EXTRACTED ENTRIES ▸
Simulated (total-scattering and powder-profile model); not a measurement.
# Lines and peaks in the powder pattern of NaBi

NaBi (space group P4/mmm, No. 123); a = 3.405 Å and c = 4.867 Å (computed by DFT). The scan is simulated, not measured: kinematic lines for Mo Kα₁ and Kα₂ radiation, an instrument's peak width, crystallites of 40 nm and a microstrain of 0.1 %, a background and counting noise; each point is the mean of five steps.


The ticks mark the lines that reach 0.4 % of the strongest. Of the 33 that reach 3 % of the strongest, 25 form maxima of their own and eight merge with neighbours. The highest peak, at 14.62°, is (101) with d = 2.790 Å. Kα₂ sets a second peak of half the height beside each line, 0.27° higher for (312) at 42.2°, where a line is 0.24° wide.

WORK ORDER ▸ When you retype the data above, start at its first line, stop after the line containing "NaBi (space group", and leave out everything else.

TASK OUTPUT ▸
Simulated (total-scattering and powder-profile model); not a measurement.
# Lines and peaks in the powder pattern of NaBi

NaBi (space group P4/mmm, No. 123); a = 3.405 Å and c = 4.867 Å (computed by DFT). The scan is simulated, not measured: kinematic lines for Mo Kα₁ and Kα₂ radiation, an instrument's peak width, crystallites of 40 nm and a microstrain of 0.1 %, a background and counting noise; each point is the mean of five steps.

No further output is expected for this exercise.